**Information supplied**:
============================================================

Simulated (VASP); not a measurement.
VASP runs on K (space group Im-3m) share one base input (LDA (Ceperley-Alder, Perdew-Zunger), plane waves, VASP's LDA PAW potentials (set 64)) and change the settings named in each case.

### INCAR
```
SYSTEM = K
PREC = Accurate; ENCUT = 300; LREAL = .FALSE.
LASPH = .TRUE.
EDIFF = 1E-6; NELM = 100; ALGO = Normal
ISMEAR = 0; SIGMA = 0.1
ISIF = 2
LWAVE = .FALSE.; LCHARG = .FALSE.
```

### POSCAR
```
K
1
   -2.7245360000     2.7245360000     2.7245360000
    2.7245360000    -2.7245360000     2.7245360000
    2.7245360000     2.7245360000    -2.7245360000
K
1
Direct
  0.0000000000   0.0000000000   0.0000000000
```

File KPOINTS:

============================================================

**Work item**:
For this exercise, give every entry again exactly as it appears.

**Task output**:
Simulated (VASP); not a measurement.
VASP runs on K (space group Im-3m) share one base input (LDA (Ceperley-Alder, Perdew-Zunger), plane waves, VASP's LDA PAW potentials (set 64)) and change the settings named in each case.

### INCAR
```
SYSTEM = K
PREC = Accurate; ENCUT = 300; LREAL = .FALSE.
LASPH = .TRUE.
EDIFF = 1E-6; NELM = 100; ALGO = Normal
ISMEAR = 0; SIGMA = 0.1
ISIF = 2
LWAVE = .FALSE.; LCHARG = .FALSE.
```

### POSCAR
```
K
1
   -2.7245360000     2.7245360000     2.7245360000
    2.7245360000    -2.7245360000     2.7245360000
    2.7245360000     2.7245360000    -2.7245360000
K
1
Direct
  0.0000000000   0.0000000000   0.0000000000
```

File KPOINTS:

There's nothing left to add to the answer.